EXTRACTED ENTRIES

________________________

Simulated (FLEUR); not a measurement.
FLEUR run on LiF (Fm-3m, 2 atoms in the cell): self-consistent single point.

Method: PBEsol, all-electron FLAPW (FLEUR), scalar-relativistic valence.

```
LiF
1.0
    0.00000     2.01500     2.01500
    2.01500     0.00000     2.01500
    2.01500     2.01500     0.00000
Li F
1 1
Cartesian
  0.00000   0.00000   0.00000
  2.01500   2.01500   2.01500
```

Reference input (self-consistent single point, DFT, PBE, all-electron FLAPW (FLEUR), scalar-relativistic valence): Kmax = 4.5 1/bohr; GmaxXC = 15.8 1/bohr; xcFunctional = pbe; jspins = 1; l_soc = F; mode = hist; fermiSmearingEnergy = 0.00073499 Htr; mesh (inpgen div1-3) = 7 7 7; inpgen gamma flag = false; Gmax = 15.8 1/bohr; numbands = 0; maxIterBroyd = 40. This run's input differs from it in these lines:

________________________

WORK INSTRUCTION
Transcribe the data above in full, keeping every word as it is.

WRITTEN ANSWER
Simulated (FLEUR); not a measurement.
FLEUR run on LiF (Fm-3m, 2 atoms in the cell): self-consistent single point.

Method: PBEsol, all-electron FLAPW (FLEUR), scalar-relativistic valence.

```
LiF
1.0
    0.00000     2.01500     2.01500
    2.01500     0.00000     2.01500
    2.01500     2.01500     0.00000
Li F
1 1
Cartesian
  0.00000   0.00000   0.00000
  2.01500   2.01500   2.01500
```

Reference input (self-consistent single point, DFT, PBE, all-electron FLAPW (FLEUR), scalar-relativistic valence): Kmax = 4.5 1/bohr; GmaxXC = 15.8 1/bohr; xcFunctional = pbe; jspins = 1; l_soc = F; mode = hist; fermiSmearingEnergy = 0.00073499 Htr; mesh (inpgen div1-3) = 7 7 7; inpgen gamma flag = false; Gmax = 15.8 1/bohr; numbands = 0; maxIterBroyd = 40. This run's input differs from it in these lines:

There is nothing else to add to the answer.